++++

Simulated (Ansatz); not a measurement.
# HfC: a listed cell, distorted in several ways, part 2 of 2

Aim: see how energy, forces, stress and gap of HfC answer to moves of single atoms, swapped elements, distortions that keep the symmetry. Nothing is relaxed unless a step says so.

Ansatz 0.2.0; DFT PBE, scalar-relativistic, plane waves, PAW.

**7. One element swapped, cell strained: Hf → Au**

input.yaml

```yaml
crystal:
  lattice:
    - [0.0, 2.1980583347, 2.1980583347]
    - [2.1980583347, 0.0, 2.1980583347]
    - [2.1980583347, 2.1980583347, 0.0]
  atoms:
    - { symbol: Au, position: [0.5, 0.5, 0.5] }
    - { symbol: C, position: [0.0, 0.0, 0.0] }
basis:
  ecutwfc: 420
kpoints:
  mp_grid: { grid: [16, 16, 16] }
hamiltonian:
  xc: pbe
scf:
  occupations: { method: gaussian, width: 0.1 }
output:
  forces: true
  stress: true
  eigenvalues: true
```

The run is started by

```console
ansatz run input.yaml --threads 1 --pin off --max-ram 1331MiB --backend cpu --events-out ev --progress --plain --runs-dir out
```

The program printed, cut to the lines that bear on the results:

++++

WORK ITEM | The records given above are to be repeated in full, exactly.

EXERCISE OUTPUT |
Simulated (Ansatz); not a measurement.
# HfC: a listed cell, distorted in several ways, part 2 of 2

Aim: see how energy, forces, stress and gap of HfC answer to moves of single atoms, swapped elements, distortions that keep the symmetry. Nothing is relaxed unless a step says so.

Ansatz 0.2.0; DFT PBE, scalar-relativistic, plane waves, PAW.

**7. One element swapped, cell strained: Hf → Au**

input.yaml

```yaml
crystal:
  lattice:
    - [0.0, 2.1980583347, 2.1980583347]
    - [2.1980583347, 0.0, 2.1980583347]
    - [2.1980583347, 2.1980583347, 0.0]
  atoms:
    - { symbol: Au, position: [0.5, 0.5, 0.5] }
    - { symbol: C, position: [0.0, 0.0, 0.0] }
basis:
  ecutwfc: 420
kpoints:
  mp_grid: { grid: [16, 16, 16] }
hamiltonian:
  xc: pbe
scf:
  occupations: { method: gaussian, width: 0.1 }
output:
  forces: true
  stress: true
  eigenvalues: true
```

The run is started by

```console
ansatz run input.yaml --threads 1 --pin off --max-ram 1331MiB --backend cpu --events-out ev --progress --plain --runs-dir out
```

The program printed, cut to the lines that bear on the results:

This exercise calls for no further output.